Excerpted data:
═══

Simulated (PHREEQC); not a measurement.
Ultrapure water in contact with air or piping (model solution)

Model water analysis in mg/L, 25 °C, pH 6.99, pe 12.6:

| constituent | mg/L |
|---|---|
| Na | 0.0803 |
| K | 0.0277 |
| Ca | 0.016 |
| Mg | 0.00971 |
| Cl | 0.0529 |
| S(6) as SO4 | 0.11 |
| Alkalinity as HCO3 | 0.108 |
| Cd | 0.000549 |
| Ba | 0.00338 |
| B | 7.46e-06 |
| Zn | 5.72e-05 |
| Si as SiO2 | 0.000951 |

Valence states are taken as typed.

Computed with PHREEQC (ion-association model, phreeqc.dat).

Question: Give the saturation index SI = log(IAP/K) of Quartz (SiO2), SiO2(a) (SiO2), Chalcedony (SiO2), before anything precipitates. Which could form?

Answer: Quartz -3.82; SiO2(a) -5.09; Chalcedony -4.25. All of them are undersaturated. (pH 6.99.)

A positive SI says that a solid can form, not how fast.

═══

Work order: Out of the data above, give again only the lines starting at the one holding "HCO3 | 0.108 |" and ending at the one holding "Answer: Quartz -3.82;", unchanged.

Answer box:
| Alkalinity as HCO3 | 0.108 |
| Cd | 0.000549 |
| Ba | 0.00338 |
| B | 7.46e-06 |
| Zn | 5.72e-05 |
| Si as SiO2 | 0.000951 |

Valence states are taken as typed.

Computed with PHREEQC (ion-association model, phreeqc.dat).

Question: Give the saturation index SI = log(IAP/K) of Quartz (SiO2), SiO2(a) (SiO2), Chalcedony (SiO2), before anything precipitates. Which could form?

Answer: Quartz -3.82; SiO2(a) -5.09; Chalcedony -4.25. All of them are undersaturated. (pH 6.99.)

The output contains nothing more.